→ **Action item**
Print nothing but the lines below starting at the line that holds "(meV/atom) | moments |" and ending at the line that holds "Problem. Where does", including both, each exactly as written.

→ **Information given**
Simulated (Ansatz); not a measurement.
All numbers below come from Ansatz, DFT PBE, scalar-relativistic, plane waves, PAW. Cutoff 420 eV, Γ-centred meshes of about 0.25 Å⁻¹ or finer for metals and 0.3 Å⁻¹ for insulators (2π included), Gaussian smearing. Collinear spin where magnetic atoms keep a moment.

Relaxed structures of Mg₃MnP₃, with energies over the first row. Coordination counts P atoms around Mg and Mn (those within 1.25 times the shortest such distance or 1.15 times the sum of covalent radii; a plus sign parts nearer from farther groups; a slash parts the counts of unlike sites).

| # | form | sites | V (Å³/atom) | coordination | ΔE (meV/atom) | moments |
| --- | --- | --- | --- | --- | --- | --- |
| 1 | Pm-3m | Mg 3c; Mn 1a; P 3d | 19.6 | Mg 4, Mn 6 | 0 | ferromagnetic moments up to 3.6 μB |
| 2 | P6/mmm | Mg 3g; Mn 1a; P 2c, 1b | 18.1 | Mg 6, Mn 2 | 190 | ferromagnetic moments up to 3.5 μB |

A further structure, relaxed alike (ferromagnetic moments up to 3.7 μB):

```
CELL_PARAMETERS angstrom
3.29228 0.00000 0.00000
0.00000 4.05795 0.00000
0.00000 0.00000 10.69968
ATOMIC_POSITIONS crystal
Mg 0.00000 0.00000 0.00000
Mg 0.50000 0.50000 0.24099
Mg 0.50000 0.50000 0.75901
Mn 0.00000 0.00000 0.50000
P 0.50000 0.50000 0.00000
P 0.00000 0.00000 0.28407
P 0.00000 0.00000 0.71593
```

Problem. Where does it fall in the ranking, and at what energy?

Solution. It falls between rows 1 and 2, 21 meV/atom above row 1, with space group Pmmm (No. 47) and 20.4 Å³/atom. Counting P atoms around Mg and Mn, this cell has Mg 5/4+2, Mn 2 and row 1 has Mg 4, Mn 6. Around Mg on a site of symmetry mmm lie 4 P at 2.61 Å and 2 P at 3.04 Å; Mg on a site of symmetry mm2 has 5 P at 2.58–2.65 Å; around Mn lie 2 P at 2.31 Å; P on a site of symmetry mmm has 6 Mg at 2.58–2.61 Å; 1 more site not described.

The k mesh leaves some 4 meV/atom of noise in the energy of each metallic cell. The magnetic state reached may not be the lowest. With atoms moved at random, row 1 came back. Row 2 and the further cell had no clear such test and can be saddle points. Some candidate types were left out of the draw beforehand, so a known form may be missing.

→ **Answer box**
| # | form | sites | V (Å³/atom) | coordination | ΔE (meV/atom) | moments |
| --- | --- | --- | --- | --- | --- | --- |
| 1 | Pm-3m | Mg 3c; Mn 1a; P 3d | 19.6 | Mg 4, Mn 6 | 0 | ferromagnetic moments up to 3.6 μB |
| 2 | P6/mmm | Mg 3g; Mn 1a; P 2c, 1b | 18.1 | Mg 6, Mn 2 | 190 | ferromagnetic moments up to 3.5 μB |

A further structure, relaxed alike (ferromagnetic moments up to 3.7 μB):

```
CELL_PARAMETERS angstrom
3.29228 0.00000 0.00000
0.00000 4.05795 0.00000
0.00000 0.00000 10.69968
ATOMIC_POSITIONS crystal
Mg 0.00000 0.00000 0.00000
Mg 0.50000 0.50000 0.24099
Mg 0.50000 0.50000 0.75901
Mn 0.00000 0.00000 0.50000
P 0.50000 0.50000 0.00000
P 0.00000 0.00000 0.28407
P 0.00000 0.00000 0.71593
```

Problem. Where does it fall in the ranking, and at what energy?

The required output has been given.